Requirement: Reproduce the entries from their first line up to and including the line with "## Run 1: Cu Kα1 X-rays, λ = 1.54056 Å". Leave out everything after it.

..........
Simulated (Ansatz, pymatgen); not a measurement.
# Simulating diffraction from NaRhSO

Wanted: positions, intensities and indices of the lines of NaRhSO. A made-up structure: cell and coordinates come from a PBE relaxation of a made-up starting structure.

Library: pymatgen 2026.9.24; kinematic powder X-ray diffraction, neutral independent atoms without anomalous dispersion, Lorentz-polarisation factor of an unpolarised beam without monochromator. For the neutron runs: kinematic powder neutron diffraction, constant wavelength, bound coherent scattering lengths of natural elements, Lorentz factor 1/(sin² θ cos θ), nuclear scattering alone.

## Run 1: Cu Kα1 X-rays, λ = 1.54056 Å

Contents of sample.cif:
..........

Answer area:
Simulated (Ansatz, pymatgen); not a measurement.
# Simulating diffraction from NaRhSO

Wanted: positions, intensities and indices of the lines of NaRhSO. A made-up structure: cell and coordinates come from a PBE relaxation of a made-up starting structure.

Library: pymatgen 2026.9.24; kinematic powder X-ray diffraction, neutral independent atoms without anomalous dispersion, Lorentz-polarisation factor of an unpolarised beam without monochromator. For the neutron runs: kinematic powder neutron diffraction, constant wavelength, bound coherent scattering lengths of natural elements, Lorentz factor 1/(sin² θ cos θ), nuclear scattering alone.

## Run 1: Cu Kα1 X-rays, λ = 1.54056 Å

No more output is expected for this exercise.